╔══
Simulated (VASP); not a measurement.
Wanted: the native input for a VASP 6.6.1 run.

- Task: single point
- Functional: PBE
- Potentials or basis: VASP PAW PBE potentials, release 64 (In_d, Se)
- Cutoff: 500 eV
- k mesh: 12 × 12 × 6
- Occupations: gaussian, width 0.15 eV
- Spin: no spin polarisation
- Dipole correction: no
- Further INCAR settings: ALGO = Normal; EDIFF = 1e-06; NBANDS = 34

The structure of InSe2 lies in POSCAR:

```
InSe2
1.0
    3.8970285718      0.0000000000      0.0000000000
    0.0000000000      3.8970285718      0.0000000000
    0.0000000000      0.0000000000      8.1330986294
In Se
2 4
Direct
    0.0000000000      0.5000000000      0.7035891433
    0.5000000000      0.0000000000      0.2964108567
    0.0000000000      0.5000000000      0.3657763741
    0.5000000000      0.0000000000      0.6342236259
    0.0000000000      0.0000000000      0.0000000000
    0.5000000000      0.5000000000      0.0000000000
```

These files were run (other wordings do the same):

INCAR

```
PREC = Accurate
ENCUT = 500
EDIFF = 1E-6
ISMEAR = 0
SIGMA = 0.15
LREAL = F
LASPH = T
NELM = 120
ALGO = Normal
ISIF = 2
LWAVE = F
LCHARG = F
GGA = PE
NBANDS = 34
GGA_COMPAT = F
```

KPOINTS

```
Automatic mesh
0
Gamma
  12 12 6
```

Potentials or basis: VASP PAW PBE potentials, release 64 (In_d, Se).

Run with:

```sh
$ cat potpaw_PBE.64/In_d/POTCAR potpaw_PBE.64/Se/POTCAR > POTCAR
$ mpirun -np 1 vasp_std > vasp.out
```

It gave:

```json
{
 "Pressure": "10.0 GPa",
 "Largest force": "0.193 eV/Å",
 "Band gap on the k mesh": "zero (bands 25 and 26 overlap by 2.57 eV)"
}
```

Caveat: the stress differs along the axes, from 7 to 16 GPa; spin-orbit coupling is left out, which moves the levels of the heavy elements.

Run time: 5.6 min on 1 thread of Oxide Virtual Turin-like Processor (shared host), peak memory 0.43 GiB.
╚══

▶ _Work task_
Go through the material above and output exactly the lines from the one containing "- Occupations: gaussian, width 0.15 eV" through the one containing "Caveat: the stress".

▶ _Your solution_
- Occupations: gaussian, width 0.15 eV
- Spin: no spin polarisation
- Dipole correction: no
- Further INCAR settings: ALGO = Normal; EDIFF = 1e-06; NBANDS = 34

The structure of InSe2 lies in POSCAR:

```
InSe2
1.0
    3.8970285718      0.0000000000      0.0000000000
    0.0000000000      3.8970285718      0.0000000000
    0.0000000000      0.0000000000      8.1330986294
In Se
2 4
Direct
    0.0000000000      0.5000000000      0.7035891433
    0.5000000000      0.0000000000      0.2964108567
    0.0000000000      0.5000000000      0.3657763741
    0.5000000000      0.0000000000      0.6342236259
    0.0000000000      0.0000000000      0.0000000000
    0.5000000000      0.5000000000      0.0000000000
```

These files were run (other wordings do the same):

INCAR

```
PREC = Accurate
ENCUT = 500
EDIFF = 1E-6
ISMEAR = 0
SIGMA = 0.15
LREAL = F
LASPH = T
NELM = 120
ALGO = Normal
ISIF = 2
LWAVE = F
LCHARG = F
GGA = PE
NBANDS = 34
GGA_COMPAT = F
```

KPOINTS

```
Automatic mesh
0
Gamma
  12 12 6
```

Potentials or basis: VASP PAW PBE potentials, release 64 (In_d, Se).

Run with:

```sh
$ cat potpaw_PBE.64/In_d/POTCAR potpaw_PBE.64/Se/POTCAR > POTCAR
$ mpirun -np 1 vasp_std > vasp.out
```

It gave:

```json
{
 "Pressure": "10.0 GPa",
 "Largest force": "0.193 eV/Å",
 "Band gap on the k mesh": "zero (bands 25 and 26 overlap by 2.57 eV)"
}
```

Caveat: the stress differs along the axes, from 7 to 16 GPa; spin-orbit coupling is left out, which moves the levels of the heavy elements.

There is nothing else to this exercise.